RECORD EXCERPTS ::
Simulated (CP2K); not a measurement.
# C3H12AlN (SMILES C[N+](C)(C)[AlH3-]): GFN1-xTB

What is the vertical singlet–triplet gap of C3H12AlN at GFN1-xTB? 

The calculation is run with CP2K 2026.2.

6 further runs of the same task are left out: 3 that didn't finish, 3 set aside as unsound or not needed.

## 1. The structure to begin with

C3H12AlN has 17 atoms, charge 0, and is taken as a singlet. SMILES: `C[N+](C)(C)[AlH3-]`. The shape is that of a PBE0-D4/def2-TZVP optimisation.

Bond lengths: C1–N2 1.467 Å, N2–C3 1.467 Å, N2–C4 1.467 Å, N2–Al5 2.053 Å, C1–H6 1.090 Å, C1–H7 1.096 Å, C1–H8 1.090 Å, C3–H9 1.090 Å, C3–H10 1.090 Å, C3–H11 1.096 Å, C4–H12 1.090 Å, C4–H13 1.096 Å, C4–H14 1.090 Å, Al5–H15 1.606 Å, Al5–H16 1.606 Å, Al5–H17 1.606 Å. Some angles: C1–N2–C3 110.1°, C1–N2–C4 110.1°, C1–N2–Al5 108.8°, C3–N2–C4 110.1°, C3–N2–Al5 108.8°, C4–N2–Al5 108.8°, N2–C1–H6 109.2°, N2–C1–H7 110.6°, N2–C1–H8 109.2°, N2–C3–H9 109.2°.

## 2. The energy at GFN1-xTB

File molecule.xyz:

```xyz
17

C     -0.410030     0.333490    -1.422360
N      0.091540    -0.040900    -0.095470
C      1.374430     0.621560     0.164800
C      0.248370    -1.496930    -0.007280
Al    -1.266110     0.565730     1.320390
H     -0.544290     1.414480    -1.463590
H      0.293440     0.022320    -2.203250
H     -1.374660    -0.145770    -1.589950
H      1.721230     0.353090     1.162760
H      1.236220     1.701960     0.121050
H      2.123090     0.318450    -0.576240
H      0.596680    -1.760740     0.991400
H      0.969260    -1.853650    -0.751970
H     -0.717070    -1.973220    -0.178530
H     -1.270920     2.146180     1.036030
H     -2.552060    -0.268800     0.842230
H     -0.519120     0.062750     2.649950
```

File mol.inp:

WORK ORDER ::
Restate verbatim all lines from the start of the data through the line containing "## 1. The structure to begin with", with both ends kept.

EXERCISE ANSWER ::
Simulated (CP2K); not a measurement.
# C3H12AlN (SMILES C[N+](C)(C)[AlH3-]): GFN1-xTB

What is the vertical singlet–triplet gap of C3H12AlN at GFN1-xTB? 

The calculation is run with CP2K 2026.2.

6 further runs of the same task are left out: 3 that didn't finish, 3 set aside as unsound or not needed.

## 1. The structure to begin with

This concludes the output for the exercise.